Start of Dataset content

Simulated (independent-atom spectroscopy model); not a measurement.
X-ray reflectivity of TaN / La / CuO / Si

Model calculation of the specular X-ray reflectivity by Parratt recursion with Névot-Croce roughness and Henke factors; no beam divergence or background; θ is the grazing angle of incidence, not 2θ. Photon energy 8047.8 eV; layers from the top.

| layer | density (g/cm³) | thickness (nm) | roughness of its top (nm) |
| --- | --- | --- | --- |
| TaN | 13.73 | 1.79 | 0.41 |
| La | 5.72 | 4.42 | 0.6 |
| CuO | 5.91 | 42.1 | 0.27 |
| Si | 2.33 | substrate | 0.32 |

End of Dataset content

▶ _Required action_:
Retype each line of the listing exactly as it was given above.

▶ _Answer box_:
Simulated (independent-atom spectroscopy model); not a measurement.
X-ray reflectivity of TaN / La / CuO / Si

Model calculation of the specular X-ray reflectivity by Parratt recursion with Névot-Croce roughness and Henke factors; no beam divergence or background; θ is the grazing angle of incidence, not 2θ. Photon energy 8047.8 eV; layers from the top.

| layer | density (g/cm³) | thickness (nm) | roughness of its top (nm) |
| --- | --- | --- | --- |
| TaN | 13.73 | 1.79 | 0.41 |
| La | 5.72 | 4.42 | 0.6 |
| CuO | 5.91 | 42.1 | 0.27 |
| Si | 2.33 | substrate | 0.32 |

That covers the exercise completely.